## INFORMATION GIVEN:
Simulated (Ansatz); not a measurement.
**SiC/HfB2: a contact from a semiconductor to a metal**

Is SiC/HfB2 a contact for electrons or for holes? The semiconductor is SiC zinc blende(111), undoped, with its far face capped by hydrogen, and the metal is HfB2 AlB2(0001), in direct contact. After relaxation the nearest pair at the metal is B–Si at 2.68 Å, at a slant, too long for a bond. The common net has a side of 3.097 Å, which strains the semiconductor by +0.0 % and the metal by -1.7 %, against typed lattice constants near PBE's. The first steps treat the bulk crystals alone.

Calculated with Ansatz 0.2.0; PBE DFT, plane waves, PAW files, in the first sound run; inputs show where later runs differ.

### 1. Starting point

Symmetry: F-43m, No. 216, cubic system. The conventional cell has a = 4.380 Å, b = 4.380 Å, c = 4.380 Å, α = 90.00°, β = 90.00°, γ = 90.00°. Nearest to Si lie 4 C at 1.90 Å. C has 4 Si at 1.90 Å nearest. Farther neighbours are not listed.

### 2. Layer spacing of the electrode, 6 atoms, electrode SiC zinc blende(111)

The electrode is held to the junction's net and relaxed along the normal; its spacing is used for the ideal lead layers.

## BRIEF:
Beginning at the first line above, repeat exactly until the line containing "### 2. Layer", which is included.

## WRITTEN RESPONSE:
Simulated (Ansatz); not a measurement.
**SiC/HfB2: a contact from a semiconductor to a metal**

Is SiC/HfB2 a contact for electrons or for holes? The semiconductor is SiC zinc blende(111), undoped, with its far face capped by hydrogen, and the metal is HfB2 AlB2(0001), in direct contact. After relaxation the nearest pair at the metal is B–Si at 2.68 Å, at a slant, too long for a bond. The common net has a side of 3.097 Å, which strains the semiconductor by +0.0 % and the metal by -1.7 %, against typed lattice constants near PBE's. The first steps treat the bulk crystals alone.

Calculated with Ansatz 0.2.0; PBE DFT, plane waves, PAW files, in the first sound run; inputs show where later runs differ.

### 1. Starting point

Symmetry: F-43m, No. 216, cubic system. The conventional cell has a = 4.380 Å, b = 4.380 Å, c = 4.380 Å, α = 90.00°, β = 90.00°, γ = 90.00°. Nearest to Si lie 4 C at 1.90 Å. C has 4 Si at 1.90 Å nearest. Farther neighbours are not listed.

### 2. Layer spacing of the electrode, 6 atoms, electrode SiC zinc blende(111)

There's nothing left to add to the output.